Work order: Nothing but the lines from the start of the entries through the line containing "What do changed" should appear in the answer, each given exactly.

Dataset extract:
=======

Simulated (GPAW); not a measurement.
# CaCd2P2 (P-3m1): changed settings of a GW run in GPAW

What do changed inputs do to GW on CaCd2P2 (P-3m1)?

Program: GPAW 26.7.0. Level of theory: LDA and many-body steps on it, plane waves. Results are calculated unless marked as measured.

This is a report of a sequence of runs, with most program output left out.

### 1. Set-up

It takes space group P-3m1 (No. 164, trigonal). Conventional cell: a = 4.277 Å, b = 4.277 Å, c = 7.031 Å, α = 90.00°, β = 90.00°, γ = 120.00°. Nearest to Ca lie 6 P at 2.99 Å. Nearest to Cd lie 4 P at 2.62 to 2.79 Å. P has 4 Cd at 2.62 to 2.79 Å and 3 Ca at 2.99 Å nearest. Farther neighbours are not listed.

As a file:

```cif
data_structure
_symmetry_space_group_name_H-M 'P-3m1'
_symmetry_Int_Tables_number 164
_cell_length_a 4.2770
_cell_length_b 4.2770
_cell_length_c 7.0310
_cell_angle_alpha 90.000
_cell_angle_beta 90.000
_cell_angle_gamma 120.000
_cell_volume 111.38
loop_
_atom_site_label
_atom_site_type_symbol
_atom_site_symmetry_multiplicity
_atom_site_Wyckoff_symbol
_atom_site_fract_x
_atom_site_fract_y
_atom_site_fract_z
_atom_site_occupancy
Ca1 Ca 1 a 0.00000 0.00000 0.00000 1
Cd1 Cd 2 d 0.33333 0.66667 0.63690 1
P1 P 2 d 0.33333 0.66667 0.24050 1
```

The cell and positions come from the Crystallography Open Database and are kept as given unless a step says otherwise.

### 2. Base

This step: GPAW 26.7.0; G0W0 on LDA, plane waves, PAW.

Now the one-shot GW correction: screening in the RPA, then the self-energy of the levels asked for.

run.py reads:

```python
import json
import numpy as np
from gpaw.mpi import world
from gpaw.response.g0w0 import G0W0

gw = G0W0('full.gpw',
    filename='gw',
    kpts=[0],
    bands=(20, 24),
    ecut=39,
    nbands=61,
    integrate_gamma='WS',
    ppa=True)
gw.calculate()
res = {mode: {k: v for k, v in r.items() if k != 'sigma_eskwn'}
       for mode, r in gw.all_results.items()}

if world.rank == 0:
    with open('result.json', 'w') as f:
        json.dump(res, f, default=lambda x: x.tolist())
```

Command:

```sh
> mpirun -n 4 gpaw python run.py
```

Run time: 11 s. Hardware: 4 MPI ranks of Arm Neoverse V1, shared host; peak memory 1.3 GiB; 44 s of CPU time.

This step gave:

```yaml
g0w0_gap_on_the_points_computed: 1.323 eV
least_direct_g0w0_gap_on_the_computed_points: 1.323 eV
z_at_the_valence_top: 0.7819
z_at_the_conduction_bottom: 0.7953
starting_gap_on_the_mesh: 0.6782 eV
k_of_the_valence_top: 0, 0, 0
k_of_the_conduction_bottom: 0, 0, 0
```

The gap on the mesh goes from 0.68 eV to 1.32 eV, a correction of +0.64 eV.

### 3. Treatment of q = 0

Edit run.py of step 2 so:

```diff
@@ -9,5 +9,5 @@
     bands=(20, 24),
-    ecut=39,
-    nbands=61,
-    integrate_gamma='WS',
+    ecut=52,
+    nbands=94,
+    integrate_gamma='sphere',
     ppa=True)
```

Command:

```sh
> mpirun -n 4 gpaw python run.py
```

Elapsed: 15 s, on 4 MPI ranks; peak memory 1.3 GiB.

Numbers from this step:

=======

Task response:
Simulated (GPAW); not a measurement.
# CaCd2P2 (P-3m1): changed settings of a GW run in GPAW

What do changed inputs do to GW on CaCd2P2 (P-3m1)?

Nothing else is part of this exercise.